### [WORK ITEM]
What do the lines say, reproduced word for word, from the first of the entries below through the line bearing "Task: Fit the"?

### [INFORMATION SUPPLIED]
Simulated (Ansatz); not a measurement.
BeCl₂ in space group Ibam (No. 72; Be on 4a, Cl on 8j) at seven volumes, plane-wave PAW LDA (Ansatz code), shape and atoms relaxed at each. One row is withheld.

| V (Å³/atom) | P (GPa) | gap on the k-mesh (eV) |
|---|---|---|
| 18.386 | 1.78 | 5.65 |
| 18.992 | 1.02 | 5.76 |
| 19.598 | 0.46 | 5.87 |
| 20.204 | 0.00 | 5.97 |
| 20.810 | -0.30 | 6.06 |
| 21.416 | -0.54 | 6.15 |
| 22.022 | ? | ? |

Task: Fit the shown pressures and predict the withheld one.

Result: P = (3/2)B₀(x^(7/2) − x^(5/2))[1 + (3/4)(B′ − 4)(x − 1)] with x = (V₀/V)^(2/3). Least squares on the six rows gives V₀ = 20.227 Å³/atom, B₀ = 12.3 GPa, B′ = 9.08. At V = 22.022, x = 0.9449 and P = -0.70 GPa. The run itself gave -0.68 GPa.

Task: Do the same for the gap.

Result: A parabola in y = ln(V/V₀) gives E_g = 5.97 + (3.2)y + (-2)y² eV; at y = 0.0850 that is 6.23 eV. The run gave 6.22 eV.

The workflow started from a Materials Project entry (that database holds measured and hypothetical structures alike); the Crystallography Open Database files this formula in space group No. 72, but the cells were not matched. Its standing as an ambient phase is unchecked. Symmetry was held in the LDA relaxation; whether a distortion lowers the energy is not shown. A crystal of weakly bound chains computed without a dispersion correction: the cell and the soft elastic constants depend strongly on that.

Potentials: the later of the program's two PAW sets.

### [RESPONSE BOX]
Simulated (Ansatz); not a measurement.
BeCl₂ in space group Ibam (No. 72; Be on 4a, Cl on 8j) at seven volumes, plane-wave PAW LDA (Ansatz code), shape and atoms relaxed at each. One row is withheld.

| V (Å³/atom) | P (GPa) | gap on the k-mesh (eV) |
|---|---|---|
| 18.386 | 1.78 | 5.65 |
| 18.992 | 1.02 | 5.76 |
| 19.598 | 0.46 | 5.87 |
| 20.204 | 0.00 | 5.97 |
| 20.810 | -0.30 | 6.06 |
| 21.416 | -0.54 | 6.15 |
| 22.022 | ? | ? |

Task: Fit the shown pressures and predict the withheld one.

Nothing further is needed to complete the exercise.